ACTION ITEM =
Take the entries that follow and return exactly the lines from the one holding "# phenylene between" through the one holding "SIESTA 5.4.2, TranSIESTA", both included. Nothing else is needed.

START PROVIDED MATERIAL

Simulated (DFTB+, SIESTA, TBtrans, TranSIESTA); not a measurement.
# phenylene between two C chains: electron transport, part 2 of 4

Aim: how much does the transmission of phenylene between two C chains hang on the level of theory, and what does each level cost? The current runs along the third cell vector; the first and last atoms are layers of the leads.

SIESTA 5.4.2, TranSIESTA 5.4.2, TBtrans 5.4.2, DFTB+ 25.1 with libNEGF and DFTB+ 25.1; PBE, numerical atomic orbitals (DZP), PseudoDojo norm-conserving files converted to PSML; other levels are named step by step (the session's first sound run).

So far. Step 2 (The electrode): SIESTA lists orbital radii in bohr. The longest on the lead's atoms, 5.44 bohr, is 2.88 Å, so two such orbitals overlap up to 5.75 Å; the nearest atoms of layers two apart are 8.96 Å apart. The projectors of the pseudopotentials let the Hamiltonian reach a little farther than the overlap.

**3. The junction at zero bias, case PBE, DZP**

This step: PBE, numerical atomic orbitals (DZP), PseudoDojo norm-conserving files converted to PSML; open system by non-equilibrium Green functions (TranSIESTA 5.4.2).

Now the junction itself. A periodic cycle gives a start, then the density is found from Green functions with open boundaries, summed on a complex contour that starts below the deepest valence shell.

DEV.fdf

END PROVIDED MATERIAL

WRITTEN SOLUTION =
# phenylene between two C chains: electron transport, part 2 of 4

Aim: how much does the transmission of phenylene between two C chains hang on the level of theory, and what does each level cost? The current runs along the third cell vector; the first and last atoms are layers of the leads.

SIESTA 5.4.2, TranSIESTA 5.4.2, TBtrans 5.4.2, DFTB+ 25.1 with libNEGF and DFTB+ 25.1; PBE, numerical atomic orbitals (DZP), PseudoDojo norm-conserving files converted to PSML; other levels are named step by step (the session's first sound run).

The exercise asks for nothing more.